**Brief**
The full listing below is to be written out exactly.

**Dataset**
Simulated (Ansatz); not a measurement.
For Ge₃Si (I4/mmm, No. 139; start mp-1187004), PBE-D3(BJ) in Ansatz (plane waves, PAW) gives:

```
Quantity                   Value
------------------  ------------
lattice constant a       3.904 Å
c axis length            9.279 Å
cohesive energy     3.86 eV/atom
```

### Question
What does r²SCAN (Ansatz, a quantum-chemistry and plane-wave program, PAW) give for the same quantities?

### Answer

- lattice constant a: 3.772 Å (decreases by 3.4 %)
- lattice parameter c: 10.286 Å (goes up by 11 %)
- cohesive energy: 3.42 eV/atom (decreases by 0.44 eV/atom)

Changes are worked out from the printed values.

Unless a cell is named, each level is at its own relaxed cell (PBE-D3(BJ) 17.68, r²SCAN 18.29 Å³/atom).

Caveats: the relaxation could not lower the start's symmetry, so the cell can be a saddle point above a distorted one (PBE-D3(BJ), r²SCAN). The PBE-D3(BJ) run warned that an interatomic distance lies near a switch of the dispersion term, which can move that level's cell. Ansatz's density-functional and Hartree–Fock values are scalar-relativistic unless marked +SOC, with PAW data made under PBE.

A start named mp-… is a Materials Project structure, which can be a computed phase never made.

**Expected answer**
Simulated (Ansatz); not a measurement.
For Ge₃Si (I4/mmm, No. 139; start mp-1187004), PBE-D3(BJ) in Ansatz (plane waves, PAW) gives:

```
Quantity                   Value
------------------  ------------
lattice constant a       3.904 Å
c axis length            9.279 Å
cohesive energy     3.86 eV/atom
```

### Question
What does r²SCAN (Ansatz, a quantum-chemistry and plane-wave program, PAW) give for the same quantities?

### Answer

- lattice constant a: 3.772 Å (decreases by 3.4 %)
- lattice parameter c: 10.286 Å (goes up by 11 %)
- cohesive energy: 3.42 eV/atom (decreases by 0.44 eV/atom)

Changes are worked out from the printed values.

Unless a cell is named, each level is at its own relaxed cell (PBE-D3(BJ) 17.68, r²SCAN 18.29 Å³/atom).

Caveats: the relaxation could not lower the start's symmetry, so the cell can be a saddle point above a distorted one (PBE-D3(BJ), r²SCAN). The PBE-D3(BJ) run warned that an interatomic distance lies near a switch of the dispersion term, which can move that level's cell. Ansatz's density-functional and Hartree–Fock values are scalar-relativistic unless marked +SOC, with PAW data made under PBE.

A start named mp-… is a Materials Project structure, which can be a computed phase never made.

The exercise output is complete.